[WORK ORDER]: Restate word for word every line from the top of the data below down through the line that holds "Caveat: spin-orbit coupling".

[GIVEN RECORDS]:
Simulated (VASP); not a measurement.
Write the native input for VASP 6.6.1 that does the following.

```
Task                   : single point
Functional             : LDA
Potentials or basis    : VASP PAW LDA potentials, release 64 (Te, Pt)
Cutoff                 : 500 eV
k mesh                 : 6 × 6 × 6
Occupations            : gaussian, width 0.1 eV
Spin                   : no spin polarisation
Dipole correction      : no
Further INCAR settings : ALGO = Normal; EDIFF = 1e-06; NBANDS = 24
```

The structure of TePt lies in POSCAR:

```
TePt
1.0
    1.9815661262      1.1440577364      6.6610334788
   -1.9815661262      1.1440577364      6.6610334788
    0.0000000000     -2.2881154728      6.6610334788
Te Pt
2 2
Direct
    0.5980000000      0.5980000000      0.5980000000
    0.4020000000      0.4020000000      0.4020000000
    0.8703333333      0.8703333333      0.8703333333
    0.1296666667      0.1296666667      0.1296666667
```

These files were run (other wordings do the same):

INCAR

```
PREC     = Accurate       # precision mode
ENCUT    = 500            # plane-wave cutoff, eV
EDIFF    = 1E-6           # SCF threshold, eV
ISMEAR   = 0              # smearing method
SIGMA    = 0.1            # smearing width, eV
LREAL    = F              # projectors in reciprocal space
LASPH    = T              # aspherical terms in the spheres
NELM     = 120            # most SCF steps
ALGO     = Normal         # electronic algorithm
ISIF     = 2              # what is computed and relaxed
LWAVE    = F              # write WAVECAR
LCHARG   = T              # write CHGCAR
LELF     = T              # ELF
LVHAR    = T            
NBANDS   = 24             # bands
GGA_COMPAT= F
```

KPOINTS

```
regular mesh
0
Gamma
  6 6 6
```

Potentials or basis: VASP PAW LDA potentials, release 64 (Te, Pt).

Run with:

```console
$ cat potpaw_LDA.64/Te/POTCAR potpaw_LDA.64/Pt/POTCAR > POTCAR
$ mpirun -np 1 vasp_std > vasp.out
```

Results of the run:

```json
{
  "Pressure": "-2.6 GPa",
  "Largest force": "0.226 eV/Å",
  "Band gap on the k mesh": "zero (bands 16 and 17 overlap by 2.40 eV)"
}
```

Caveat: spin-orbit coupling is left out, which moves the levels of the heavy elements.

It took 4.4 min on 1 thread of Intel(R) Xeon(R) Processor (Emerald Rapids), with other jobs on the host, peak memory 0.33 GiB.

[TASK SOLUTION]:
Simulated (VASP); not a measurement.
Write the native input for VASP 6.6.1 that does the following.

```
Task                   : single point
Functional             : LDA
Potentials or basis    : VASP PAW LDA potentials, release 64 (Te, Pt)
Cutoff                 : 500 eV
k mesh                 : 6 × 6 × 6
Occupations            : gaussian, width 0.1 eV
Spin                   : no spin polarisation
Dipole correction      : no
Further INCAR settings : ALGO = Normal; EDIFF = 1e-06; NBANDS = 24
```

The structure of TePt lies in POSCAR:

```
TePt
1.0
    1.9815661262      1.1440577364      6.6610334788
   -1.9815661262      1.1440577364      6.6610334788
    0.0000000000     -2.2881154728      6.6610334788
Te Pt
2 2
Direct
    0.5980000000      0.5980000000      0.5980000000
    0.4020000000      0.4020000000      0.4020000000
    0.8703333333      0.8703333333      0.8703333333
    0.1296666667      0.1296666667      0.1296666667
```

These files were run (other wordings do the same):

INCAR

```
PREC     = Accurate       # precision mode
ENCUT    = 500            # plane-wave cutoff, eV
EDIFF    = 1E-6           # SCF threshold, eV
ISMEAR   = 0              # smearing method
SIGMA    = 0.1            # smearing width, eV
LREAL    = F              # projectors in reciprocal space
LASPH    = T              # aspherical terms in the spheres
NELM     = 120            # most SCF steps
ALGO     = Normal         # electronic algorithm
ISIF     = 2              # what is computed and relaxed
LWAVE    = F              # write WAVECAR
LCHARG   = T              # write CHGCAR
LELF     = T              # ELF
LVHAR    = T            
NBANDS   = 24             # bands
GGA_COMPAT= F
```

KPOINTS

```
regular mesh
0
Gamma
  6 6 6
```

Potentials or basis: VASP PAW LDA potentials, release 64 (Te, Pt).

Run with:

```console
$ cat potpaw_LDA.64/Te/POTCAR potpaw_LDA.64/Pt/POTCAR > POTCAR
$ mpirun -np 1 vasp_std > vasp.out
```

Results of the run:

```json
{
  "Pressure": "-2.6 GPa",
  "Largest force": "0.226 eV/Å",
  "Band gap on the k mesh": "zero (bands 16 and 17 overlap by 2.40 eV)"
}
```

Caveat: spin-orbit coupling is left out, which moves the levels of the heavy elements.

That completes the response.